● ASSIGNMENT:
Copy out each line from the start of the material below until the line with "Born–Oppenheimer molecular dynamics", that line included.

──────────────────────────────

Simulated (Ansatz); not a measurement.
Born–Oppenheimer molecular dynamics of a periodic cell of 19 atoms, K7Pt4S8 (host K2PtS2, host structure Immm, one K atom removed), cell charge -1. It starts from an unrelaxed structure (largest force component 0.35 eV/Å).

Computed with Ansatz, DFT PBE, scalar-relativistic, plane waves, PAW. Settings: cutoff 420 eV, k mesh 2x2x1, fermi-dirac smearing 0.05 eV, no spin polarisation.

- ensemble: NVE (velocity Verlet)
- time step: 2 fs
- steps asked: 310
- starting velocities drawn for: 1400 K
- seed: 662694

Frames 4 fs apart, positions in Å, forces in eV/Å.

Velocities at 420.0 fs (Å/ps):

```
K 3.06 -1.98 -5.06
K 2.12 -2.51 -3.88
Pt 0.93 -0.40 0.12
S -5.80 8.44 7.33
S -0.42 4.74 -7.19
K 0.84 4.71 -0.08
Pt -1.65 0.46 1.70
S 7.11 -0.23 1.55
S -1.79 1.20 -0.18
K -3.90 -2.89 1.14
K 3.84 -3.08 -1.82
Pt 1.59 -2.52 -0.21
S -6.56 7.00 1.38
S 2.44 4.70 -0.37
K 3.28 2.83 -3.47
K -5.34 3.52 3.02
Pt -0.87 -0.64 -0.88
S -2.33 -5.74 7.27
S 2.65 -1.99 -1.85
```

──────────────────────────────

● EXERCISE RESPONSE:
Simulated (Ansatz); not a measurement.
Born–Oppenheimer molecular dynamics of a periodic cell of 19 atoms, K7Pt4S8 (host K2PtS2, host structure Immm, one K atom removed), cell charge -1. It starts from an unrelaxed structure (largest force component 0.35 eV/Å).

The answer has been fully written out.